Dataset:
....................
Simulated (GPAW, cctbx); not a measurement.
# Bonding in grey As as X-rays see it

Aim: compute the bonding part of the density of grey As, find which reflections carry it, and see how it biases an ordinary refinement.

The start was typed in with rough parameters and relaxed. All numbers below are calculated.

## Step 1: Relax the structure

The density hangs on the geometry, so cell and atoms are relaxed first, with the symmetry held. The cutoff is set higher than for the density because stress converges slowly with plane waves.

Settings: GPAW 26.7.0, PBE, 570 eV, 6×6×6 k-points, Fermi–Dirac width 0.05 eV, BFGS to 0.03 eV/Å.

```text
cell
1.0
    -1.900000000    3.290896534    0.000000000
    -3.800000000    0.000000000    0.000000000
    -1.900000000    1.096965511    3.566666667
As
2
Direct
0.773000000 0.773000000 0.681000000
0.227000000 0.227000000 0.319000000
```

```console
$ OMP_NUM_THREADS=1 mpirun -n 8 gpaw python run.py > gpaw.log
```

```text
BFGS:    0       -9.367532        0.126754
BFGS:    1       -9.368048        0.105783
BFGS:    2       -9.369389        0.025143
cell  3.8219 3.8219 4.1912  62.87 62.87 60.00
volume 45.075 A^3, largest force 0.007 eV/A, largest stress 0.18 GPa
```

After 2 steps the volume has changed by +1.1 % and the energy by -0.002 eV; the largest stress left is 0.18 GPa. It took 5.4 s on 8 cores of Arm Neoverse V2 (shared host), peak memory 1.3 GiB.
....................

Work item: Retype the listing from its first line onward, stopping after the line that contains "## Step 1: Relax the structure" has been retyped in full.

Response:
Simulated (GPAW, cctbx); not a measurement.
# Bonding in grey As as X-rays see it

Aim: compute the bonding part of the density of grey As, find which reflections carry it, and see how it biases an ordinary refinement.

The start was typed in with rough parameters and relaxed. All numbers below are calculated.

## Step 1: Relax the structure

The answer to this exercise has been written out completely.